* **Task item**
The lines wanted run from the first one below through the one with "[Runs of the". Return them exactly.

++++++++++++++++++++

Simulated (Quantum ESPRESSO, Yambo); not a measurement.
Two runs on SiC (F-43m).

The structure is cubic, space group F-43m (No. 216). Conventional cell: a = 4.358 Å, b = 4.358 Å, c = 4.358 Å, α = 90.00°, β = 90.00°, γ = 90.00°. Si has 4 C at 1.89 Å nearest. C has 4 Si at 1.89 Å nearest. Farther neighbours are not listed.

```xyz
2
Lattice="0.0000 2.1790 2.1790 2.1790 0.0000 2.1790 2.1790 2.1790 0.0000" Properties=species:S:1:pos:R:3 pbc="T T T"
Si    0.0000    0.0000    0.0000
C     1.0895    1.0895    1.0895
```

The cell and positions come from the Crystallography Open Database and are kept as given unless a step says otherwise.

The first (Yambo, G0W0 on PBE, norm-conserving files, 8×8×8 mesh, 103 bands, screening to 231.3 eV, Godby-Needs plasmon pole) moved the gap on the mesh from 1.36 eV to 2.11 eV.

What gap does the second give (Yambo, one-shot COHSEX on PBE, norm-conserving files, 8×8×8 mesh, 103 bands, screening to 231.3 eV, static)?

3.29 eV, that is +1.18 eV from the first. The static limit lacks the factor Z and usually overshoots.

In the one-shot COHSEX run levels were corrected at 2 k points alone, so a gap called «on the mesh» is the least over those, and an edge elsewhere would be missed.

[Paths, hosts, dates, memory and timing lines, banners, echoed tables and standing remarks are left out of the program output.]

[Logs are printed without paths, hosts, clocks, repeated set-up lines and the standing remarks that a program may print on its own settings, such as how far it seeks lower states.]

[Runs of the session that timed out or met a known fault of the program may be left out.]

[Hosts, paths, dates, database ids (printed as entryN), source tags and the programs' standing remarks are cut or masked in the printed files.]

++++++++++++++++++++

* **Result**
Simulated (Quantum ESPRESSO, Yambo); not a measurement.
Two runs on SiC (F-43m).

The structure is cubic, space group F-43m (No. 216). Conventional cell: a = 4.358 Å, b = 4.358 Å, c = 4.358 Å, α = 90.00°, β = 90.00°, γ = 90.00°. Si has 4 C at 1.89 Å nearest. C has 4 Si at 1.89 Å nearest. Farther neighbours are not listed.

```xyz
2
Lattice="0.0000 2.1790 2.1790 2.1790 0.0000 2.1790 2.1790 2.1790 0.0000" Properties=species:S:1:pos:R:3 pbc="T T T"
Si    0.0000    0.0000    0.0000
C     1.0895    1.0895    1.0895
```

The cell and positions come from the Crystallography Open Database and are kept as given unless a step says otherwise.

The first (Yambo, G0W0 on PBE, norm-conserving files, 8×8×8 mesh, 103 bands, screening to 231.3 eV, Godby-Needs plasmon pole) moved the gap on the mesh from 1.36 eV to 2.11 eV.

What gap does the second give (Yambo, one-shot COHSEX on PBE, norm-conserving files, 8×8×8 mesh, 103 bands, screening to 231.3 eV, static)?

3.29 eV, that is +1.18 eV from the first. The static limit lacks the factor Z and usually overshoots.

In the one-shot COHSEX run levels were corrected at 2 k points alone, so a gap called «on the mesh» is the least over those, and an edge elsewhere would be missed.

[Paths, hosts, dates, memory and timing lines, banners, echoed tables and standing remarks are left out of the program output.]

[Logs are printed without paths, hosts, clocks, repeated set-up lines and the standing remarks that a program may print on its own settings, such as how far it seeks lower states.]

[Runs of the session that timed out or met a known fault of the program may be left out.]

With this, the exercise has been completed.